- _WORK ORDER_:
Lines from the line with "Aim: follow the" to the line with "### Step 7. Grid point (1.077 Å, 3.00 Å)" in the entries below, and only those, must be output exactly, with both ends included.

___ DATASET EXCERPTS

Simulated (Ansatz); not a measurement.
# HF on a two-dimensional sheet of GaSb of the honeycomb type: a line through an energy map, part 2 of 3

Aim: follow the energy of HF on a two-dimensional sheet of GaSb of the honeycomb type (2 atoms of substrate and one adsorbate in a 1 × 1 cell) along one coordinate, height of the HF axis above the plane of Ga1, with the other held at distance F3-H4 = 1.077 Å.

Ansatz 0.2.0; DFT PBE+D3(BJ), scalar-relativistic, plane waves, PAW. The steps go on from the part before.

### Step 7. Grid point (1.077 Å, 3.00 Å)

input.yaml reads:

______

- _EXERCISE SOLUTION_:
Aim: follow the energy of HF on a two-dimensional sheet of GaSb of the honeycomb type (2 atoms of substrate and one adsorbate in a 1 × 1 cell) along one coordinate, height of the HF axis above the plane of Ga1, with the other held at distance F3-H4 = 1.077 Å.

Ansatz 0.2.0; DFT PBE+D3(BJ), scalar-relativistic, plane waves, PAW. The steps go on from the part before.

### Step 7. Grid point (1.077 Å, 3.00 Å)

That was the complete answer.